::::::::
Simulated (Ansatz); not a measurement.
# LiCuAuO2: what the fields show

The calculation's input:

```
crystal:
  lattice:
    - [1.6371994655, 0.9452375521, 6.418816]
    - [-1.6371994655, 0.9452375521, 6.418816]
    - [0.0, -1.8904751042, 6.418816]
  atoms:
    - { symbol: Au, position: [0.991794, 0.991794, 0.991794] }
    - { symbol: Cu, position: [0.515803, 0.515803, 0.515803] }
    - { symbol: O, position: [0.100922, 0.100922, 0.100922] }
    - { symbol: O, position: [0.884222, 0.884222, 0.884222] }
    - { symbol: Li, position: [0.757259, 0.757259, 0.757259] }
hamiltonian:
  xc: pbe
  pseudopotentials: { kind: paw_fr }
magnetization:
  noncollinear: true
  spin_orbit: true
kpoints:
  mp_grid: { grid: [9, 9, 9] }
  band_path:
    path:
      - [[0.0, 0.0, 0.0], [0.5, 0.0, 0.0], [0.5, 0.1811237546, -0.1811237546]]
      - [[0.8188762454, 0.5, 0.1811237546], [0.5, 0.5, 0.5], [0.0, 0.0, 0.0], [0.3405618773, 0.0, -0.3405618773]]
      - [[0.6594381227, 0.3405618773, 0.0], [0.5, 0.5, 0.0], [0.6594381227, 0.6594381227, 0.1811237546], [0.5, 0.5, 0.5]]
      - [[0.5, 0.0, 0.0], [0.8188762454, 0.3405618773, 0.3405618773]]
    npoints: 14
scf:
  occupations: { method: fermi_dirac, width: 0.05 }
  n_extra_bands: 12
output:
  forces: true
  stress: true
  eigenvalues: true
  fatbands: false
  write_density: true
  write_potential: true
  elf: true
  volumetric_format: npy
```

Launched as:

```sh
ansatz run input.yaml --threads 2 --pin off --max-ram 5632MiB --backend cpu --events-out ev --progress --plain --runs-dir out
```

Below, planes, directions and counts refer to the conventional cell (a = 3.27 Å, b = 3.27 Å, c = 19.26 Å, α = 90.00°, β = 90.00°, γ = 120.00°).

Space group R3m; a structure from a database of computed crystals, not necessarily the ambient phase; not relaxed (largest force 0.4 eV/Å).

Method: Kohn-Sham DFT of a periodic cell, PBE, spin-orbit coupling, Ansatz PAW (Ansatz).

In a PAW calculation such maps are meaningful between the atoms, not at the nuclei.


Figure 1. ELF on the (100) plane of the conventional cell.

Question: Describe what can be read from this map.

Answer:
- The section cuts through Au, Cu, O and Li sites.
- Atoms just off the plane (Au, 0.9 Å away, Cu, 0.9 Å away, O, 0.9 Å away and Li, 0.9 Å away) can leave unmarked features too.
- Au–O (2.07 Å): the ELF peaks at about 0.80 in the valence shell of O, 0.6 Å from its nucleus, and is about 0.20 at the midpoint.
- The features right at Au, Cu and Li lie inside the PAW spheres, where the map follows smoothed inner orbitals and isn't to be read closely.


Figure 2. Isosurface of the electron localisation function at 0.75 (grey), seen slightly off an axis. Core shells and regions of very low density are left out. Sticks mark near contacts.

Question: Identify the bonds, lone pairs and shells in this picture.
::::::::

Assigned task:
What are the lines, exactly as written above, from the line with "- The section" to the line with "- Au–O (2.07", both included? Output only those.

Response:
- The section cuts through Au, Cu, O and Li sites.
- Atoms just off the plane (Au, 0.9 Å away, Cu, 0.9 Å away, O, 0.9 Å away and Li, 0.9 Å away) can leave unmarked features too.
- Au–O (2.07 Å): the ELF peaks at about 0.80 in the valence shell of O, 0.6 Å from its nucleus, and is about 0.20 at the midpoint.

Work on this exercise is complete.